ASSIGNMENT
The full set of entries below must be returned exactly as shown.

----- RECORDS SHOWN

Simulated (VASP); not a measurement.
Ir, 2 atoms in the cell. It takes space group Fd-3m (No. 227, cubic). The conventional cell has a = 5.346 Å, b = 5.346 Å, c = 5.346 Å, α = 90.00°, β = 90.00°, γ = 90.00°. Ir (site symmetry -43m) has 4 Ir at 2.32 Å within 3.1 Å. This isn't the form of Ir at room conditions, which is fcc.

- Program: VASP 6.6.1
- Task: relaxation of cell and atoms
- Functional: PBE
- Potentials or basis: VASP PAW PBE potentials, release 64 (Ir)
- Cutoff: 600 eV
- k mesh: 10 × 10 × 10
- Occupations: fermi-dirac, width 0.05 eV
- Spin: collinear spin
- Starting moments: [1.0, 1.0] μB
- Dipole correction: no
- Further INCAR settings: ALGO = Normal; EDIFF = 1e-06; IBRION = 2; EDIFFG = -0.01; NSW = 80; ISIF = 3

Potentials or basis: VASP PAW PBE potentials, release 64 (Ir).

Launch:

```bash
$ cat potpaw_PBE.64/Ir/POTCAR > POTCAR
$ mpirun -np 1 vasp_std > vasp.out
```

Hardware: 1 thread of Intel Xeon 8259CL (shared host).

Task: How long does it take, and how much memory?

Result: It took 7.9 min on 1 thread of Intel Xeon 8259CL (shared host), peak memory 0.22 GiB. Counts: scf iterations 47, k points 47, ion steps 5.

----------

ANSWER SPACE
Simulated (VASP); not a measurement.
Ir, 2 atoms in the cell. It takes space group Fd-3m (No. 227, cubic). The conventional cell has a = 5.346 Å, b = 5.346 Å, c = 5.346 Å, α = 90.00°, β = 90.00°, γ = 90.00°. Ir (site symmetry -43m) has 4 Ir at 2.32 Å within 3.1 Å. This isn't the form of Ir at room conditions, which is fcc.

- Program: VASP 6.6.1
- Task: relaxation of cell and atoms
- Functional: PBE
- Potentials or basis: VASP PAW PBE potentials, release 64 (Ir)
- Cutoff: 600 eV
- k mesh: 10 × 10 × 10
- Occupations: fermi-dirac, width 0.05 eV
- Spin: collinear spin
- Starting moments: [1.0, 1.0] μB
- Dipole correction: no
- Further INCAR settings: ALGO = Normal; EDIFF = 1e-06; IBRION = 2; EDIFFG = -0.01; NSW = 80; ISIF = 3

Potentials or basis: VASP PAW PBE potentials, release 64 (Ir).

Launch:

```bash
$ cat potpaw_PBE.64/Ir/POTCAR > POTCAR
$ mpirun -np 1 vasp_std > vasp.out
```

Hardware: 1 thread of Intel Xeon 8259CL (shared host).

Task: How long does it take, and how much memory?

Result: It took 7.9 min on 1 thread of Intel Xeon 8259CL (shared host), peak memory 0.22 GiB. Counts: scf iterations 47, k points 47, ion steps 5.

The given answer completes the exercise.